Data listing: Begin

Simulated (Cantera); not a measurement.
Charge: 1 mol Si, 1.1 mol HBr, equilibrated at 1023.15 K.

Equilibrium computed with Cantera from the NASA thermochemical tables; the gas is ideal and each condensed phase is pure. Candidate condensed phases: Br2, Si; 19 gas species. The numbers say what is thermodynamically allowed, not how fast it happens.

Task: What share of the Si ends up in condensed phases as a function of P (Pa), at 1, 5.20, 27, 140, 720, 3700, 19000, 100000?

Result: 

Data listing: End

Starting at the line that contains "Charge: 1 mol" and stopping after the line that contains "Task: What share", write out every line exactly as it appears above, and no other line.

Charge: 1 mol Si, 1.1 mol HBr, equilibrated at 1023.15 K.

Equilibrium computed with Cantera from the NASA thermochemical tables; the gas is ideal and each condensed phase is pure. Candidate condensed phases: Br2, Si; 19 gas species. The numbers say what is thermodynamically allowed, not how fast it happens.

Task: What share of the Si ends up in condensed phases as a function of P (Pa), at 1, 5.20, 27, 140, 720, 3700, 19000, 100000?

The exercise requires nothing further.